• Entries shown:
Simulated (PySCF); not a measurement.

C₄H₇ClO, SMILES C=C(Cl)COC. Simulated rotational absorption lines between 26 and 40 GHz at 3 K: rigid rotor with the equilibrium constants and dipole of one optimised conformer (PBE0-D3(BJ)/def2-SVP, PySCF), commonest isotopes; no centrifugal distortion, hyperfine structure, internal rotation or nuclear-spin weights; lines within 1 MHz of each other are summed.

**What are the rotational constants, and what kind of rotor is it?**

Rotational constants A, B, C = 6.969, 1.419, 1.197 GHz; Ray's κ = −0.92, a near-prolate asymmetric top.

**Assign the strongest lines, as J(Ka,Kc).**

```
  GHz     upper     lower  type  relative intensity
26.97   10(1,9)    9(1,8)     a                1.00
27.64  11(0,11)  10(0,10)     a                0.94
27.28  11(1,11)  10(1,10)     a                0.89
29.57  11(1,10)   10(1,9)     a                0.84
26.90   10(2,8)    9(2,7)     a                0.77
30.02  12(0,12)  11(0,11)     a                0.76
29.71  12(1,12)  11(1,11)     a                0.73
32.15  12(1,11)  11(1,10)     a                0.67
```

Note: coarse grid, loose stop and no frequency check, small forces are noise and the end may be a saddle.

• Work instruction: Lines from the first one above through the line containing "rotor is it?**" are to be retyped exactly, both included, and nothing more.

• Task result:
Simulated (PySCF); not a measurement.

C₄H₇ClO, SMILES C=C(Cl)COC. Simulated rotational absorption lines between 26 and 40 GHz at 3 K: rigid rotor with the equilibrium constants and dipole of one optimised conformer (PBE0-D3(BJ)/def2-SVP, PySCF), commonest isotopes; no centrifugal distortion, hyperfine structure, internal rotation or nuclear-spin weights; lines within 1 MHz of each other are summed.

**What are the rotational constants, and what kind of rotor is it?**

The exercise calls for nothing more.